### Work order
Repeat the listing that follows exactly, please.

### Data to examine
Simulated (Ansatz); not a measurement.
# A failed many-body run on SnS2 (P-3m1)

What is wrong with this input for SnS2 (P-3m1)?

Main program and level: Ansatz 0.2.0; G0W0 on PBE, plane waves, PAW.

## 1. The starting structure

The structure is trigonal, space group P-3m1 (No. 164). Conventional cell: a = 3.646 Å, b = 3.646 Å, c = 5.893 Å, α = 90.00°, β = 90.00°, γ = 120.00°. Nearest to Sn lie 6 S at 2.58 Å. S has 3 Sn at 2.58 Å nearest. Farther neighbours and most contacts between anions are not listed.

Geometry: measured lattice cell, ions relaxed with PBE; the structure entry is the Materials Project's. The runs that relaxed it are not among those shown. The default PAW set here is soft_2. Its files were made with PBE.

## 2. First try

### Response box
Simulated (Ansatz); not a measurement.
# A failed many-body run on SnS2 (P-3m1)

What is wrong with this input for SnS2 (P-3m1)?

Main program and level: Ansatz 0.2.0; G0W0 on PBE, plane waves, PAW.

## 1. The starting structure

The structure is trigonal, space group P-3m1 (No. 164). Conventional cell: a = 3.646 Å, b = 3.646 Å, c = 5.893 Å, α = 90.00°, β = 90.00°, γ = 120.00°. Nearest to Sn lie 6 S at 2.58 Å. S has 3 Sn at 2.58 Å nearest. Farther neighbours and most contacts between anions are not listed.

Geometry: measured lattice cell, ions relaxed with PBE; the structure entry is the Materials Project's. The runs that relaxed it are not among those shown. The default PAW set here is soft_2. Its files were made with PBE.

## 2. First try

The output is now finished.